→ **DATASET RECORDS**
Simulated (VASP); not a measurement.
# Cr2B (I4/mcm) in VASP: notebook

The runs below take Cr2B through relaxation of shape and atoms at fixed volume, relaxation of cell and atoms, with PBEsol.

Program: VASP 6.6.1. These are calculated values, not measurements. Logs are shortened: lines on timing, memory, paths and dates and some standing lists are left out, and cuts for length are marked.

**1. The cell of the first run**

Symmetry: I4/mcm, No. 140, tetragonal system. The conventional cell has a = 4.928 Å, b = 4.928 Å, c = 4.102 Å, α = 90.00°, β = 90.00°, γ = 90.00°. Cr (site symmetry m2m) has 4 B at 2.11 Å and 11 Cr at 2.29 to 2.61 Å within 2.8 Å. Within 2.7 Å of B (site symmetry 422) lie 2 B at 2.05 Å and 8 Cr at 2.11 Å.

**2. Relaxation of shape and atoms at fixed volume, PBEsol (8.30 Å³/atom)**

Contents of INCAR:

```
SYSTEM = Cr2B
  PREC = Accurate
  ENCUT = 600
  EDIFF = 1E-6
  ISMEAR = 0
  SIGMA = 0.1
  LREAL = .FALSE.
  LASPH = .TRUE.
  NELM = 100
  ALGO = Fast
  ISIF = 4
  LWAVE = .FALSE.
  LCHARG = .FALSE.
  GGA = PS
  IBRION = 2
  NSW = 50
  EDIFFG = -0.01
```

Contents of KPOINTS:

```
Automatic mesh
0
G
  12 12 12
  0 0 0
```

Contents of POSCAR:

→ **ASSIGNMENT**
Reproduce each entry in the listing character for character.

→ **TASK SOLUTION**
Simulated (VASP); not a measurement.
# Cr2B (I4/mcm) in VASP: notebook

The runs below take Cr2B through relaxation of shape and atoms at fixed volume, relaxation of cell and atoms, with PBEsol.

Program: VASP 6.6.1. These are calculated values, not measurements. Logs are shortened: lines on timing, memory, paths and dates and some standing lists are left out, and cuts for length are marked.

**1. The cell of the first run**

Symmetry: I4/mcm, No. 140, tetragonal system. The conventional cell has a = 4.928 Å, b = 4.928 Å, c = 4.102 Å, α = 90.00°, β = 90.00°, γ = 90.00°. Cr (site symmetry m2m) has 4 B at 2.11 Å and 11 Cr at 2.29 to 2.61 Å within 2.8 Å. Within 2.7 Å of B (site symmetry 422) lie 2 B at 2.05 Å and 8 Cr at 2.11 Å.

**2. Relaxation of shape and atoms at fixed volume, PBEsol (8.30 Å³/atom)**

Contents of INCAR:

```
SYSTEM = Cr2B
  PREC = Accurate
  ENCUT = 600
  EDIFF = 1E-6
  ISMEAR = 0
  SIGMA = 0.1
  LREAL = .FALSE.
  LASPH = .TRUE.
  NELM = 100
  ALGO = Fast
  ISIF = 4
  LWAVE = .FALSE.
  LCHARG = .FALSE.
  GGA = PS
  IBRION = 2
  NSW = 50
  EDIFFG = -0.01
```

Contents of KPOINTS:

```
Automatic mesh
0
G
  12 12 12
  0 0 0
```

Contents of POSCAR:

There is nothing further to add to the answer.